EXCERPTED DATA:
———

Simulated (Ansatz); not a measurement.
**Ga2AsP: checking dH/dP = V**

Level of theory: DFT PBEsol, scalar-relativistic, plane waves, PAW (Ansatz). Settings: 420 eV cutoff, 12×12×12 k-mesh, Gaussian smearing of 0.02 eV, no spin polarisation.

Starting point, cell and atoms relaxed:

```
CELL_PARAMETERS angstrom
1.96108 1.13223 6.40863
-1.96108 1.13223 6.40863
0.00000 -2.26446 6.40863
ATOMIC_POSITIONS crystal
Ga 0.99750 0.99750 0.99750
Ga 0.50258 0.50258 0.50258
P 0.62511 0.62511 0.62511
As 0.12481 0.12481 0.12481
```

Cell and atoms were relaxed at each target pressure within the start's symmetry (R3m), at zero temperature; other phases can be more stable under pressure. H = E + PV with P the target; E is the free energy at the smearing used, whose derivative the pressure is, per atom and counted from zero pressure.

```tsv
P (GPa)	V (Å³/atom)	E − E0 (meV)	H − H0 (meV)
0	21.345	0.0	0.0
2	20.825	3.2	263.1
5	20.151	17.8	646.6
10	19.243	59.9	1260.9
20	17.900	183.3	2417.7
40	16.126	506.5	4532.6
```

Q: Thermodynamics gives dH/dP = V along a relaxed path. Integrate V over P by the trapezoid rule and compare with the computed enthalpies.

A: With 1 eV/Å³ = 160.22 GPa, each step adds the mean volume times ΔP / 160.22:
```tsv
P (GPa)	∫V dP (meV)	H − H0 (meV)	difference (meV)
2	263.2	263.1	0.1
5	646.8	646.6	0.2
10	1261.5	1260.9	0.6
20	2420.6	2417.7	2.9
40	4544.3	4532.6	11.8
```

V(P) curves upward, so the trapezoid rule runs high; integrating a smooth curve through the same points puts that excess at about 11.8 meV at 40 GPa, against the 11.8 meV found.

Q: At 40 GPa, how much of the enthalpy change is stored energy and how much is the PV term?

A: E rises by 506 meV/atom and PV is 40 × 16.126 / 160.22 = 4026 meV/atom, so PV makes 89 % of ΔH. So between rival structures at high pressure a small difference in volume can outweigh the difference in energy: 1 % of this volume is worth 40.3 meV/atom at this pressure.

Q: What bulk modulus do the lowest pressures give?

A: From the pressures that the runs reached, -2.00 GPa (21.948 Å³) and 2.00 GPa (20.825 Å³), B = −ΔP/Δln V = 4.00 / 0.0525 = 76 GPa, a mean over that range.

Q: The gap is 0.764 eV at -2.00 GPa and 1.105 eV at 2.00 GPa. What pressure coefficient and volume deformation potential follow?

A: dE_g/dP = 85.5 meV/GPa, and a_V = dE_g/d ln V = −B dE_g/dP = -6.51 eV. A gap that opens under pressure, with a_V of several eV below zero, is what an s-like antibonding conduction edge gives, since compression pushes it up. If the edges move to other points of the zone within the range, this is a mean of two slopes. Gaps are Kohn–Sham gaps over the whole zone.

———

ASSIGNED TASK:
Retype every line up to and including the one that contains "Level of theory: DFT", beginning at the first line of the records, with no edits.

RESPONSE BOX:
Simulated (Ansatz); not a measurement.
**Ga2AsP: checking dH/dP = V**

Level of theory: DFT PBEsol, scalar-relativistic, plane waves, PAW (Ansatz). Settings: 420 eV cutoff, 12×12×12 k-mesh, Gaussian smearing of 0.02 eV, no spin polarisation.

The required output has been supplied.